Activity: Give back an exact copy of the lines from the start of the material through the line bearing "The cell comes". Include both ends and nothing else.

*** Opening Recorded data ***

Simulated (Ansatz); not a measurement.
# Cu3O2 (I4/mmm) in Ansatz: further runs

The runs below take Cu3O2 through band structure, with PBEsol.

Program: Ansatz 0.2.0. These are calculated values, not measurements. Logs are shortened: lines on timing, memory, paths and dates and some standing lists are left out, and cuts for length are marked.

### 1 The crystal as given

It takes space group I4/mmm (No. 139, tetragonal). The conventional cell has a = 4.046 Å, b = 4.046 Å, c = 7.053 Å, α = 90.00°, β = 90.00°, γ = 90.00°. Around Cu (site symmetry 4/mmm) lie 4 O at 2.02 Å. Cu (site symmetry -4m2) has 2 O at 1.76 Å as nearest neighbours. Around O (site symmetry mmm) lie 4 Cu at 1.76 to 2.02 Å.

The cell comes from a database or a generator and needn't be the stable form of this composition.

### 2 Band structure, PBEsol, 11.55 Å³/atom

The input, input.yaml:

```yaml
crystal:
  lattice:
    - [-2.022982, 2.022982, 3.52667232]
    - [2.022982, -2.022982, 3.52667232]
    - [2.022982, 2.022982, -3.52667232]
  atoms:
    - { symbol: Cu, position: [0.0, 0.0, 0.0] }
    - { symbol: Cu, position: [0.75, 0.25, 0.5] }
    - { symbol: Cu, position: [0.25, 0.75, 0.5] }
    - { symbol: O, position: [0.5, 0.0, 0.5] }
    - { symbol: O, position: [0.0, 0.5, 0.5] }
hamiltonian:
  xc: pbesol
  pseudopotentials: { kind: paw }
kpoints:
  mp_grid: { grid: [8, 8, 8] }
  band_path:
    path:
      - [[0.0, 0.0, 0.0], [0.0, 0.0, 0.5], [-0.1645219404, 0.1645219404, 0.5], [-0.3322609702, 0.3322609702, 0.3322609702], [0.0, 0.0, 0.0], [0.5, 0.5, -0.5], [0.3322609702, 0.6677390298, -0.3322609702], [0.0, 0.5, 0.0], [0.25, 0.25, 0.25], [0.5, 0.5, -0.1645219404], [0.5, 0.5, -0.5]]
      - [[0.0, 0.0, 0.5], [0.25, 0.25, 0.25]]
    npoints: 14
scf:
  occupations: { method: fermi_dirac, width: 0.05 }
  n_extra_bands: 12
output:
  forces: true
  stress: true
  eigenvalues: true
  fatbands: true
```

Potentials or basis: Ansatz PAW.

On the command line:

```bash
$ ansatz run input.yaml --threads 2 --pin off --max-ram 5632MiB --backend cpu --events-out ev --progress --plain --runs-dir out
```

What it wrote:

*** Closing Recorded data ***

Task result:
Simulated (Ansatz); not a measurement.
# Cu3O2 (I4/mmm) in Ansatz: further runs

The runs below take Cu3O2 through band structure, with PBEsol.

Program: Ansatz 0.2.0. These are calculated values, not measurements. Logs are shortened: lines on timing, memory, paths and dates and some standing lists are left out, and cuts for length are marked.

### 1 The crystal as given

It takes space group I4/mmm (No. 139, tetragonal). The conventional cell has a = 4.046 Å, b = 4.046 Å, c = 7.053 Å, α = 90.00°, β = 90.00°, γ = 90.00°. Around Cu (site symmetry 4/mmm) lie 4 O at 2.02 Å. Cu (site symmetry -4m2) has 2 O at 1.76 Å as nearest neighbours. Around O (site symmetry mmm) lie 4 Cu at 1.76 to 2.02 Å.

The cell comes from a database or a generator and needn't be the stable form of this composition.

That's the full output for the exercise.